### Work order
Without dropping or altering a single word, give the listing again.

### Provided information
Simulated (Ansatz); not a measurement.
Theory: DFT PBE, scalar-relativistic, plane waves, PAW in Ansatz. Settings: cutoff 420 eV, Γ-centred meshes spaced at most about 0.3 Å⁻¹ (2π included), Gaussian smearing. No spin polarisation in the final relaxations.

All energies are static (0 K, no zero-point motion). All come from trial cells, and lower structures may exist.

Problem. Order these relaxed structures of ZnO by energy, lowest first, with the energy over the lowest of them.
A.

### Written response
Simulated (Ansatz); not a measurement.
Theory: DFT PBE, scalar-relativistic, plane waves, PAW in Ansatz. Settings: cutoff 420 eV, Γ-centred meshes spaced at most about 0.3 Å⁻¹ (2π included), Gaussian smearing. No spin polarisation in the final relaxations.

All energies are static (0 K, no zero-point motion). All come from trial cells, and lower structures may exist.

Problem. Order these relaxed structures of ZnO by energy, lowest first, with the energy over the lowest of them.
A.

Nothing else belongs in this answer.